*** Block opens ***

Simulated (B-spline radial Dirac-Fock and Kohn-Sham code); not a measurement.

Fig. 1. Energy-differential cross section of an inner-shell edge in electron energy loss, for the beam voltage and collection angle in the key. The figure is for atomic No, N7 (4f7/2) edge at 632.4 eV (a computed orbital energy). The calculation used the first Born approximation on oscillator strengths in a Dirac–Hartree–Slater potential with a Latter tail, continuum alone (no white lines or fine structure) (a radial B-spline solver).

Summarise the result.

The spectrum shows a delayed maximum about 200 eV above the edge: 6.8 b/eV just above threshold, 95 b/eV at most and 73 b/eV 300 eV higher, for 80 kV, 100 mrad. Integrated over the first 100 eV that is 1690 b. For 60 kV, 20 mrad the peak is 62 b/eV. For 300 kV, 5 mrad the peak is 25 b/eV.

*** Block closes ***

### Assignment
Could you set down, word for word, only the lines above from the line with "Fig. 1. Energy-differential" to the line with "Summarise the result.", including both?

### Task answer
Fig. 1. Energy-differential cross section of an inner-shell edge in electron energy loss, for the beam voltage and collection angle in the key. The figure is for atomic No, N7 (4f7/2) edge at 632.4 eV (a computed orbital energy). The calculation used the first Born approximation on oscillator strengths in a Dirac–Hartree–Slater potential with a Latter tail, continuum alone (no white lines or fine structure) (a radial B-spline solver).

Summarise the result.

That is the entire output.